- [Requirement]:
Extract the lines from the first line of the records below through the line containing "Report form: the", inclusive, and reproduce them exactly as written.

- [Data extract]:
________
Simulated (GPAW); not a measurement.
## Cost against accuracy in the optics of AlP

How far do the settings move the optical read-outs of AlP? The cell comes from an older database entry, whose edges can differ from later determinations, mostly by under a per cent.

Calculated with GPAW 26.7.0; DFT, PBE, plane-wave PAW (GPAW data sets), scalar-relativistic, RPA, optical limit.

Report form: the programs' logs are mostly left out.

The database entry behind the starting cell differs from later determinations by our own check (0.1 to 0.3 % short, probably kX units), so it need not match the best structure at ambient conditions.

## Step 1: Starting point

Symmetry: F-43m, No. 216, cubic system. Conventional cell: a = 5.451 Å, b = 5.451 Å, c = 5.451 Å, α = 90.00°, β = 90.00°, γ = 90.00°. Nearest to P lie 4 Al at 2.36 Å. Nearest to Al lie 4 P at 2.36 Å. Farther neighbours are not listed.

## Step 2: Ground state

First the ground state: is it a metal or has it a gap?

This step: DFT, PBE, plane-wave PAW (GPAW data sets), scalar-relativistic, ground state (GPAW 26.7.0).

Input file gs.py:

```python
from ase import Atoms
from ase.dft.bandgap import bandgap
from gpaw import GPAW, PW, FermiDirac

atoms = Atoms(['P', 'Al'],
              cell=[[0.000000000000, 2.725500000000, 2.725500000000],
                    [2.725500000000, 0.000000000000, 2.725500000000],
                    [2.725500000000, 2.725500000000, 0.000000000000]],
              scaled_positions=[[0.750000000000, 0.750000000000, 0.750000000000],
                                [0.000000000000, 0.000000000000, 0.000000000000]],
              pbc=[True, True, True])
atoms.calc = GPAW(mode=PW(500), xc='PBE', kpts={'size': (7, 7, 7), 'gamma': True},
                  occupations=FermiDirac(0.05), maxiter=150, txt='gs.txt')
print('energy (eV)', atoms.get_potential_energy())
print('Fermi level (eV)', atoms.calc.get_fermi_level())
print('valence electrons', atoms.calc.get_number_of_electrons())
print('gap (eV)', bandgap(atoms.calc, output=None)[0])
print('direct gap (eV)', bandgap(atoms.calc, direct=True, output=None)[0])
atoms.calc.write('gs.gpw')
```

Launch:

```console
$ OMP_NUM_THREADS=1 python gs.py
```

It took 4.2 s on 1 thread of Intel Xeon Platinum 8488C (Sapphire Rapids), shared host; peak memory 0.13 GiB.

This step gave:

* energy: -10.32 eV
________

- [Answer area]:
Simulated (GPAW); not a measurement.
## Cost against accuracy in the optics of AlP

How far do the settings move the optical read-outs of AlP? The cell comes from an older database entry, whose edges can differ from later determinations, mostly by under a per cent.

Calculated with GPAW 26.7.0; DFT, PBE, plane-wave PAW (GPAW data sets), scalar-relativistic, RPA, optical limit.

Report form: the programs' logs are mostly left out.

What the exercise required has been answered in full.